- Extracted information
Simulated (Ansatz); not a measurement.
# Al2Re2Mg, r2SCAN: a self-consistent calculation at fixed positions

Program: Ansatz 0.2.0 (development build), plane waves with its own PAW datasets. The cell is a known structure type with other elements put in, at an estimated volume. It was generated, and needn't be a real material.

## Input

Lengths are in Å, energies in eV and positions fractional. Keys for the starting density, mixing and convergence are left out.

- Assignment
Write out every record again, exactly as it was written.

- Response area
Simulated (Ansatz); not a measurement.
# Al2Re2Mg, r2SCAN: a self-consistent calculation at fixed positions

Program: Ansatz 0.2.0 (development build), plane waves with its own PAW datasets. The cell is a known structure type with other elements put in, at an estimated volume. It was generated, and needn't be a real material.

## Input

Lengths are in Å, energies in eV and positions fractional. Keys for the starting density, mixing and convergence are left out.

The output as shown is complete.